*REQUIRED ACTION*: Everything from the first line of the material below through the line containing "Ansatz 0.2.0; DFT" must be retyped exactly, and nothing past it.

*RECORD SET*:
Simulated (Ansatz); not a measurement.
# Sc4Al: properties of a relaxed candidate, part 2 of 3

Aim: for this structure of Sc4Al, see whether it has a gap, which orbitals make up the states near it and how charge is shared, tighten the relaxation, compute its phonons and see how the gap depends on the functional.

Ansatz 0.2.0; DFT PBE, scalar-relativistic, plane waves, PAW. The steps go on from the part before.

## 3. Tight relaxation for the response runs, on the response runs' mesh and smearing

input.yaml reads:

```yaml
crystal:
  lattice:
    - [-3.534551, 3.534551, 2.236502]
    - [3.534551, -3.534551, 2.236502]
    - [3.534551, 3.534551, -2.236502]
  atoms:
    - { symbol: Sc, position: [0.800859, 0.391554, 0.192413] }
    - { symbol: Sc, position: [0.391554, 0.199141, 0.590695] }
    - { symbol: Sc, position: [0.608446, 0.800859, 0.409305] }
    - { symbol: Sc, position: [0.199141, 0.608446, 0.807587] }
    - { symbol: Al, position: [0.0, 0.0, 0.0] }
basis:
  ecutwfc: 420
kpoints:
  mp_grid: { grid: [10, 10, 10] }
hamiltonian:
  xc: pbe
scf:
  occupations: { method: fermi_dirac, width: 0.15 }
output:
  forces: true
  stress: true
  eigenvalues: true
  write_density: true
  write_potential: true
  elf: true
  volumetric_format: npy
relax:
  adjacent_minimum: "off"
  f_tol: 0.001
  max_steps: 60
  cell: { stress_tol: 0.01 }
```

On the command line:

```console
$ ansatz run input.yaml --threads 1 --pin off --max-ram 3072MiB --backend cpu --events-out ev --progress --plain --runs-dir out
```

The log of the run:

*WRITTEN SOLUTION*:
Simulated (Ansatz); not a measurement.
# Sc4Al: properties of a relaxed candidate, part 2 of 3

Aim: for this structure of Sc4Al, see whether it has a gap, which orbitals make up the states near it and how charge is shared, tighten the relaxation, compute its phonons and see how the gap depends on the functional.

Ansatz 0.2.0; DFT PBE, scalar-relativistic, plane waves, PAW. The steps go on from the part before.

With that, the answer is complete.